Work order
Below are some records; return each one exactly.

Given records
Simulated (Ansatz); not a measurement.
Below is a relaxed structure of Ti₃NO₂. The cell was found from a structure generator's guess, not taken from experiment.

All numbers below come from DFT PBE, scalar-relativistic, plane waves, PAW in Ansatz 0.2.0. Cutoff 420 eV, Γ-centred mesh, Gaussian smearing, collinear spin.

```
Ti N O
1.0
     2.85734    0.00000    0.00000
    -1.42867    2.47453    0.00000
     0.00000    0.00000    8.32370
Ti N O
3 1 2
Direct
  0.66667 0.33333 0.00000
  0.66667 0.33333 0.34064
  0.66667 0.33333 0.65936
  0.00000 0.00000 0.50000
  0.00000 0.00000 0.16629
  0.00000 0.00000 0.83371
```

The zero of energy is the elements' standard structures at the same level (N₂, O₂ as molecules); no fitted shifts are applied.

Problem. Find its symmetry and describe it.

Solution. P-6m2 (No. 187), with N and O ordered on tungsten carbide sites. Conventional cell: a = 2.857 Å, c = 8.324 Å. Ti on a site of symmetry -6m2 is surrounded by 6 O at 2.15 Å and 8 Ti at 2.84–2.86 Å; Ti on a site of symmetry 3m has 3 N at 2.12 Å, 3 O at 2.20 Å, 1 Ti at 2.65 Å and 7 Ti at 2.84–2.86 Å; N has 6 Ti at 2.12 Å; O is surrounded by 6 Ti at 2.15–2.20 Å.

Your solution
Simulated (Ansatz); not a measurement.
Below is a relaxed structure of Ti₃NO₂. The cell was found from a structure generator's guess, not taken from experiment.

All numbers below come from DFT PBE, scalar-relativistic, plane waves, PAW in Ansatz 0.2.0. Cutoff 420 eV, Γ-centred mesh, Gaussian smearing, collinear spin.

```
Ti N O
1.0
     2.85734    0.00000    0.00000
    -1.42867    2.47453    0.00000
     0.00000    0.00000    8.32370
Ti N O
3 1 2
Direct
  0.66667 0.33333 0.00000
  0.66667 0.33333 0.34064
  0.66667 0.33333 0.65936
  0.00000 0.00000 0.50000
  0.00000 0.00000 0.16629
  0.00000 0.00000 0.83371
```

The zero of energy is the elements' standard structures at the same level (N₂, O₂ as molecules); no fitted shifts are applied.

Problem. Find its symmetry and describe it.

Solution. P-6m2 (No. 187), with N and O ordered on tungsten carbide sites. Conventional cell: a = 2.857 Å, c = 8.324 Å. Ti on a site of symmetry -6m2 is surrounded by 6 O at 2.15 Å and 8 Ti at 2.84–2.86 Å; Ti on a site of symmetry 3m has 3 N at 2.12 Å, 3 O at 2.20 Å, 1 Ti at 2.65 Å and 7 Ti at 2.84–2.86 Å; N has 6 Ti at 2.12 Å; O is surrounded by 6 Ti at 2.15–2.20 Å.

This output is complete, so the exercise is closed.